Dataset content >>
________________

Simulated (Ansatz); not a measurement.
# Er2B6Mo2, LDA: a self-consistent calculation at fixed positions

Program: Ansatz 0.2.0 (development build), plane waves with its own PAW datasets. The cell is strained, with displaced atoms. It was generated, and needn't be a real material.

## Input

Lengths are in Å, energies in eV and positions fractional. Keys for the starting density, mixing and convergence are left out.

________________

Requirement >> Copy every entry exactly, missing none.

Written solution >>
Simulated (Ansatz); not a measurement.
# Er2B6Mo2, LDA: a self-consistent calculation at fixed positions

Program: Ansatz 0.2.0 (development build), plane waves with its own PAW datasets. The cell is strained, with displaced atoms. It was generated, and needn't be a real material.

## Input

Lengths are in Å, energies in eV and positions fractional. Keys for the starting density, mixing and convergence are left out.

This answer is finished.